Extracted material:
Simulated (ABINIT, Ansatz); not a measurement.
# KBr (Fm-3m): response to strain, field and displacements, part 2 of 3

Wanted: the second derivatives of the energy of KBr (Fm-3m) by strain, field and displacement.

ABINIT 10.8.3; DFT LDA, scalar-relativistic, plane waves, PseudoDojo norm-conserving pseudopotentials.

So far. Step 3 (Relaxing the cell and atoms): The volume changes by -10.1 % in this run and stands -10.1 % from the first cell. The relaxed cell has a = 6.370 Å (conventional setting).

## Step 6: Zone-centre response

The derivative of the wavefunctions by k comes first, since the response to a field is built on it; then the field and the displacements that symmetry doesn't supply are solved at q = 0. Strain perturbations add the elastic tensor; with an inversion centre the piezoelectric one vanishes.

Required action: Write the material above out once more, exactly as it stands.

Result:
Simulated (ABINIT, Ansatz); not a measurement.
# KBr (Fm-3m): response to strain, field and displacements, part 2 of 3

Wanted: the second derivatives of the energy of KBr (Fm-3m) by strain, field and displacement.

ABINIT 10.8.3; DFT LDA, scalar-relativistic, plane waves, PseudoDojo norm-conserving pseudopotentials.

So far. Step 3 (Relaxing the cell and atoms): The volume changes by -10.1 % in this run and stands -10.1 % from the first cell. The relaxed cell has a = 6.370 Å (conventional setting).

## Step 6: Zone-centre response

The derivative of the wavefunctions by k comes first, since the response to a field is built on it; then the field and the displacements that symmetry doesn't supply are solved at q = 0. Strain perturbations add the elastic tensor; with an inversion centre the piezoelectric one vanishes.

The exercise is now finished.